**ASSIGNED TASK**
Each entry needs to be reproduced exactly, with none left out.

**SUPPLIED DATA**
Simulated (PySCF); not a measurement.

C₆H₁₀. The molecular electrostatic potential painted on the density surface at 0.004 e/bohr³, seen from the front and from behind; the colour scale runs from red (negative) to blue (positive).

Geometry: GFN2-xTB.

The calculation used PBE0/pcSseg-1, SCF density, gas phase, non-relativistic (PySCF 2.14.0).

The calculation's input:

**EXERCISE OUTPUT**
Simulated (PySCF); not a measurement.

C₆H₁₀. The molecular electrostatic potential painted on the density surface at 0.004 e/bohr³, seen from the front and from behind; the colour scale runs from red (negative) to blue (positive).

Geometry: GFN2-xTB.

The calculation used PBE0/pcSseg-1, SCF density, gas phase, non-relativistic (PySCF 2.14.0).

The calculation's input:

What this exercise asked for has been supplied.